- [DATASET EXCERPTS]
......

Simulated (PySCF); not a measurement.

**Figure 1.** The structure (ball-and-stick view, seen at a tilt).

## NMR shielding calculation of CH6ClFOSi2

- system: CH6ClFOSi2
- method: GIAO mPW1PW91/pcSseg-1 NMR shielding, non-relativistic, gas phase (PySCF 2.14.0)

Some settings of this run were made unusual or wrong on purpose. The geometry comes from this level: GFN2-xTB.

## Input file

......

- [BRIEF]
Look above for the line with "- method: GIAO" and the line with "Some settings of"; transcribe both and all lines in between, exactly, and nothing else.

- [WRITTEN RESPONSE]
- method: GIAO mPW1PW91/pcSseg-1 NMR shielding, non-relativistic, gas phase (PySCF 2.14.0)

Some settings of this run were made unusual or wrong on purpose. The geometry comes from this level: GFN2-xTB.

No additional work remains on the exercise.